____________________

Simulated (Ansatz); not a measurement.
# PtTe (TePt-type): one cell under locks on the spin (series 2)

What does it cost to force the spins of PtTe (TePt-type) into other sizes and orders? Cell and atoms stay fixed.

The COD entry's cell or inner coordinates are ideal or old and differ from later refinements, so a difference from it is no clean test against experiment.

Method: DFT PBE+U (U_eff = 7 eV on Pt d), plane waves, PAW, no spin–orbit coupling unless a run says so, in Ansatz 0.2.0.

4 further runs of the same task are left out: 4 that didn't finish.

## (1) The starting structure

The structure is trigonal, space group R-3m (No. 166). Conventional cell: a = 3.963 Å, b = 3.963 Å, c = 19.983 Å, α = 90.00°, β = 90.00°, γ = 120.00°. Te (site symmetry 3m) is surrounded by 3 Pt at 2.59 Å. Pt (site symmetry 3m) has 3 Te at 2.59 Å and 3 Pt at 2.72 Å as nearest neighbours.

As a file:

____________________

WORK TASK
Restate the records above verbatim, omitting no line.

ANSWER SECTION
Simulated (Ansatz); not a measurement.
# PtTe (TePt-type): one cell under locks on the spin (series 2)

What does it cost to force the spins of PtTe (TePt-type) into other sizes and orders? Cell and atoms stay fixed.

The COD entry's cell or inner coordinates are ideal or old and differ from later refinements, so a difference from it is no clean test against experiment.

Method: DFT PBE+U (U_eff = 7 eV on Pt d), plane waves, PAW, no spin–orbit coupling unless a run says so, in Ansatz 0.2.0.

4 further runs of the same task are left out: 4 that didn't finish.

## (1) The starting structure

The structure is trigonal, space group R-3m (No. 166). Conventional cell: a = 3.963 Å, b = 3.963 Å, c = 19.983 Å, α = 90.00°, β = 90.00°, γ = 120.00°. Te (site symmetry 3m) is surrounded by 3 Pt at 2.59 Å. Pt (site symmetry 3m) has 3 Te at 2.59 Å and 3 Pt at 2.72 Å as nearest neighbours.

As a file:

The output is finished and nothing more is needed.